········

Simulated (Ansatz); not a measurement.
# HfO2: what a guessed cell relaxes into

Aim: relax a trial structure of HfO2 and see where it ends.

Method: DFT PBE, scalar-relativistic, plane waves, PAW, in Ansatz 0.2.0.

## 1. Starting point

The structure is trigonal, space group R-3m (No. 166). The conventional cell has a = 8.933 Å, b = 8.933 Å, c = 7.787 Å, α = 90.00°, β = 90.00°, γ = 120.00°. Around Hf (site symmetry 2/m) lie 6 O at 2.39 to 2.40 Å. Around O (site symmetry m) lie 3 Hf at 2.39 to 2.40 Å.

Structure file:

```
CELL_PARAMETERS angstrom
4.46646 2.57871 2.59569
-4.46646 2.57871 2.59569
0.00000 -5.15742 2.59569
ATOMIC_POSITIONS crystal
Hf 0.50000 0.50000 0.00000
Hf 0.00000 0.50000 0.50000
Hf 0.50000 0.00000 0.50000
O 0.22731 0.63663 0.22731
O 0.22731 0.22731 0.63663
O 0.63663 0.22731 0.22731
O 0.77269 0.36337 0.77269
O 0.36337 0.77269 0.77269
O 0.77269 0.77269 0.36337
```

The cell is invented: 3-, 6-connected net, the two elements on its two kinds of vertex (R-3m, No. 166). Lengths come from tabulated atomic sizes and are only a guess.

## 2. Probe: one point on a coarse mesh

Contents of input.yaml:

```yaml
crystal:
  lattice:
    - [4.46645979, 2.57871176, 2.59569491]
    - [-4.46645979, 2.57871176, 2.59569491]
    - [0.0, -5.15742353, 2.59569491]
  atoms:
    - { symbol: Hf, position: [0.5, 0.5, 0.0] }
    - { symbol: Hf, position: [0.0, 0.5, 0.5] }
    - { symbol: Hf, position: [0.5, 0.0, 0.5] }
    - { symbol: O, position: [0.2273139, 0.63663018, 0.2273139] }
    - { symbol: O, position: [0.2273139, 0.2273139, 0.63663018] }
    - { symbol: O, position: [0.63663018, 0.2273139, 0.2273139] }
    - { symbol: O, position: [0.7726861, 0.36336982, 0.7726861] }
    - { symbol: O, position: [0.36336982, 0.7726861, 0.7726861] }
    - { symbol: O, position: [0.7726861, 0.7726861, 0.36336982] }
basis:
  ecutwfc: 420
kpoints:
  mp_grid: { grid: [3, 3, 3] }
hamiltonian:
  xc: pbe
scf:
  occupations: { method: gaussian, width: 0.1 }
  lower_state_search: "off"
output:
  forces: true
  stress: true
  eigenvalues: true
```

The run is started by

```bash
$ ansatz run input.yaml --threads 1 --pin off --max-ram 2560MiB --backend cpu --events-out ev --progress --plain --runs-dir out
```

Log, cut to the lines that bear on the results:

········

Could you return exactly the lines above from the line with "# HfO2: what a guessed cell relaxes into" to the line with "## 1. Starting point", both included, and nothing else?

# HfO2: what a guessed cell relaxes into

Aim: relax a trial structure of HfO2 and see where it ends.

Method: DFT PBE, scalar-relativistic, plane waves, PAW, in Ansatz 0.2.0.

## 1. Starting point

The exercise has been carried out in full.